> _Required action_
Beginning with the first line, copy out each line of the material until the line containing "System: CaGaSiH, 1" has been copied as well.

═══ Entries supplied

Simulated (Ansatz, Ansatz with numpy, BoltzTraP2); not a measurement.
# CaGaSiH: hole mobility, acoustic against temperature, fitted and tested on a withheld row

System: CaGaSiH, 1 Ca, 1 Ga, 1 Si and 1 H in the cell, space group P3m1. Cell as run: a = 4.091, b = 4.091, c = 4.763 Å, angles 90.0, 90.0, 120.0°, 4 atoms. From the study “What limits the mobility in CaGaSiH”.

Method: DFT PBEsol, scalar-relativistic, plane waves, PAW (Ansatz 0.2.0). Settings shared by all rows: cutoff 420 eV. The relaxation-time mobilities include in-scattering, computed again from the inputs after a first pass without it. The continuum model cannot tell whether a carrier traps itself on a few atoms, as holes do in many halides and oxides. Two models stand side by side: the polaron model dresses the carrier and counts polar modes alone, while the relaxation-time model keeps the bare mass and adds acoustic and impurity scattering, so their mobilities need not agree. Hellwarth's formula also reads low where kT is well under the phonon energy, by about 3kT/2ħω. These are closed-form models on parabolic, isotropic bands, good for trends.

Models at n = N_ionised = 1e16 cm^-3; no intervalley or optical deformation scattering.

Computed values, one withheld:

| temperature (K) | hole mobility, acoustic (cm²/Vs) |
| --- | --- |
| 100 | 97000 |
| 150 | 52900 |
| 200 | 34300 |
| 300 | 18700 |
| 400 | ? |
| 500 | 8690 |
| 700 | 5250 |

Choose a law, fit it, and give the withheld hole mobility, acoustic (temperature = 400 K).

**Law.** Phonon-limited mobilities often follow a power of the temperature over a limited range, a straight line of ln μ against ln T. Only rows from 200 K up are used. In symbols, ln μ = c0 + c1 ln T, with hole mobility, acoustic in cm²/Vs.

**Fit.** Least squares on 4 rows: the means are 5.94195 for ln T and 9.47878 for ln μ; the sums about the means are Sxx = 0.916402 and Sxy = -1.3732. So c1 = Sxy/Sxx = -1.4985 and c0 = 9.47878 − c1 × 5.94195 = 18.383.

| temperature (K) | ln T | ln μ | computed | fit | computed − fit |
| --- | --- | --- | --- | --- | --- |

══════

> _Answer space_
Simulated (Ansatz, Ansatz with numpy, BoltzTraP2); not a measurement.
# CaGaSiH: hole mobility, acoustic against temperature, fitted and tested on a withheld row

System: CaGaSiH, 1 Ca, 1 Ga, 1 Si and 1 H in the cell, space group P3m1. Cell as run: a = 4.091, b = 4.091, c = 4.763 Å, angles 90.0, 90.0, 120.0°, 4 atoms. From the study “What limits the mobility in CaGaSiH”.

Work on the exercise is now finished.